◆ **WORK REQUEST**: Begin with the first line of the listing and quote every line through the one containing "The parent structure"; give only those lines.

(DATASET EXCERPTS begins)
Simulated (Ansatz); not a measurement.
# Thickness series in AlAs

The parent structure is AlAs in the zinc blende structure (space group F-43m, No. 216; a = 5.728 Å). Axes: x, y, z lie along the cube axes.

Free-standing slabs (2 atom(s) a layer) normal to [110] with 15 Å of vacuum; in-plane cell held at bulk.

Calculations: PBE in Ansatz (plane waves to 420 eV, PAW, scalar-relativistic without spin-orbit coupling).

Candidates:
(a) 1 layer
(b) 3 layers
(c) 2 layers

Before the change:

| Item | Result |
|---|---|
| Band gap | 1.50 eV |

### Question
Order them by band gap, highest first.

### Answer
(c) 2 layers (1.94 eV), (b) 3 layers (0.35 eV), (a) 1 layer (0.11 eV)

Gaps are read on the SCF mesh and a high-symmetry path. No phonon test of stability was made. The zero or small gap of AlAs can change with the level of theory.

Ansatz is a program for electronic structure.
(DATASET EXCERPTS ends)

◆ **ANSWER AREA**:
Simulated (Ansatz); not a measurement.
# Thickness series in AlAs

The parent structure is AlAs in the zinc blende structure (space group F-43m, No. 216; a = 5.728 Å). Axes: x, y, z lie along the cube axes.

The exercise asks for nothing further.